▸ Provided records:
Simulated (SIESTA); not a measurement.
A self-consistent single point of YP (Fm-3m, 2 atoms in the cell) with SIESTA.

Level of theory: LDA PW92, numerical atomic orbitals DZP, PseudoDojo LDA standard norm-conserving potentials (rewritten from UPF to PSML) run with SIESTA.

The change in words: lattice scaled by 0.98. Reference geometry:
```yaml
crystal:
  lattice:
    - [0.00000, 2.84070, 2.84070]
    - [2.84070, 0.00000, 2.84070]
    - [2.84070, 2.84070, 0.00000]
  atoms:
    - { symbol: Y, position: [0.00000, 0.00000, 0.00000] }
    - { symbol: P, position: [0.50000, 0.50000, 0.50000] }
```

▸ Brief: The entries above should be repeated exactly, every one of them.

▸ Answer area:
Simulated (SIESTA); not a measurement.
A self-consistent single point of YP (Fm-3m, 2 atoms in the cell) with SIESTA.

Level of theory: LDA PW92, numerical atomic orbitals DZP, PseudoDojo LDA standard norm-conserving potentials (rewritten from UPF to PSML) run with SIESTA.

The change in words: lattice scaled by 0.98. Reference geometry:
```yaml
crystal:
  lattice:
    - [0.00000, 2.84070, 2.84070]
    - [2.84070, 0.00000, 2.84070]
    - [2.84070, 2.84070, 0.00000]
  atoms:
    - { symbol: Y, position: [0.00000, 0.00000, 0.00000] }
    - { symbol: P, position: [0.50000, 0.50000, 0.50000] }
```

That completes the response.